********************
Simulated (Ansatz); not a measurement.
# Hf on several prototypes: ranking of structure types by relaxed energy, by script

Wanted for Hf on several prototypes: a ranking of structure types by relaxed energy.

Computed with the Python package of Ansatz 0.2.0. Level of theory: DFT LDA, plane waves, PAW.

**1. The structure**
********************

▶ _Task item_
Reproduce each entry above exactly, keeping every word.

▶ _Worked solution_
Simulated (Ansatz); not a measurement.
# Hf on several prototypes: ranking of structure types by relaxed energy, by script

Wanted for Hf on several prototypes: a ranking of structure types by relaxed energy.

Computed with the Python package of Ansatz 0.2.0. Level of theory: DFT LDA, plane waves, PAW.

**1. The structure**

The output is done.